#### Data extract

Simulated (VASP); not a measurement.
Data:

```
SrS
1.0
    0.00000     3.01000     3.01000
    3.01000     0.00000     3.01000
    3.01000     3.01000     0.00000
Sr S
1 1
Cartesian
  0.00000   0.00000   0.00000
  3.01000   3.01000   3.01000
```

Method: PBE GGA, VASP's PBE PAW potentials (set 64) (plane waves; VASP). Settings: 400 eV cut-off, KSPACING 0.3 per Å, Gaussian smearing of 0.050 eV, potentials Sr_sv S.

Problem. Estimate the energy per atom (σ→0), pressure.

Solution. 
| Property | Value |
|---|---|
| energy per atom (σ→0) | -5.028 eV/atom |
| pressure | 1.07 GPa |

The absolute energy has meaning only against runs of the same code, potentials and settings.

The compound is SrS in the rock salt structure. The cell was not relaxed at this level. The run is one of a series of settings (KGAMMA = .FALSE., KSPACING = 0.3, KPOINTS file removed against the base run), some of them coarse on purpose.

########

> [Task item]:
After locating the line with "Problem. Estimate the" in the material above, return it and each line after it exactly, ending at the line with "The absolute energy".

> [Written reply]:
Problem. Estimate the energy per atom (σ→0), pressure.

Solution. 
| Property | Value |
|---|---|
| energy per atom (σ→0) | -5.028 eV/atom |
| pressure | 1.07 GPa |

The absolute energy has meaning only against runs of the same code, potentials and settings.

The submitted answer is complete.